### INFORMATION SHOWN
════════════════════

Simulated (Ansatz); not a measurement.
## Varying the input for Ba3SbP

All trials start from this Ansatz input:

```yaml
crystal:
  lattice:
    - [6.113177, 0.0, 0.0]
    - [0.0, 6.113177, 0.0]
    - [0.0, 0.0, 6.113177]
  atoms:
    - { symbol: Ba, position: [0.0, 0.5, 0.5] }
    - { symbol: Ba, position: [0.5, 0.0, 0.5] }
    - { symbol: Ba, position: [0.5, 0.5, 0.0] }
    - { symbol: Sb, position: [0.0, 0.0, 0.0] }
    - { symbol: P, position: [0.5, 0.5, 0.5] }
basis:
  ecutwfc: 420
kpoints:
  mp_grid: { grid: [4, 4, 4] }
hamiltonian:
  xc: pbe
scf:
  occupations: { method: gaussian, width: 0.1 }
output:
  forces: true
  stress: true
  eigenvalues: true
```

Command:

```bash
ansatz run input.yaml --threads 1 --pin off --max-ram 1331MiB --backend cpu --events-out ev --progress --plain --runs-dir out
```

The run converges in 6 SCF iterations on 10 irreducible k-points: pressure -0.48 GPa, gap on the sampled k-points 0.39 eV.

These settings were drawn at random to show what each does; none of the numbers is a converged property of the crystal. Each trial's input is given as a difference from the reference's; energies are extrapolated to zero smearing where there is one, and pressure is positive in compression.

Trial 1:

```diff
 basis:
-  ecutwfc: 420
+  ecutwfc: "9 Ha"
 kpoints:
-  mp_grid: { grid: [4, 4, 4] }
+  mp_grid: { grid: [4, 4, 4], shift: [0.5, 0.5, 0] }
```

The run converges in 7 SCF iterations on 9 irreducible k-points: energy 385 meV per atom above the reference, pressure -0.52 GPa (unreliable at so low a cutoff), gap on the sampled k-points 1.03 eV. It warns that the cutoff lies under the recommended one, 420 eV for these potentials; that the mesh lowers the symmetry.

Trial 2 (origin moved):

════════════════════

### WORK ITEM
From the records above, copy only the lines starting with the line that holds "All trials start" and going on through the line that holds "The run converges in 6", exactly as written.

### EXERCISE ANSWER
All trials start from this Ansatz input:

```yaml
crystal:
  lattice:
    - [6.113177, 0.0, 0.0]
    - [0.0, 6.113177, 0.0]
    - [0.0, 0.0, 6.113177]
  atoms:
    - { symbol: Ba, position: [0.0, 0.5, 0.5] }
    - { symbol: Ba, position: [0.5, 0.0, 0.5] }
    - { symbol: Ba, position: [0.5, 0.5, 0.0] }
    - { symbol: Sb, position: [0.0, 0.0, 0.0] }
    - { symbol: P, position: [0.5, 0.5, 0.5] }
basis:
  ecutwfc: 420
kpoints:
  mp_grid: { grid: [4, 4, 4] }
hamiltonian:
  xc: pbe
scf:
  occupations: { method: gaussian, width: 0.1 }
output:
  forces: true
  stress: true
  eigenvalues: true
```

Command:

```bash
ansatz run input.yaml --threads 1 --pin off --max-ram 1331MiB --backend cpu --events-out ev --progress --plain --runs-dir out
```

The run converges in 6 SCF iterations on 10 irreducible k-points: pressure -0.48 GPa, gap on the sampled k-points 0.39 eV.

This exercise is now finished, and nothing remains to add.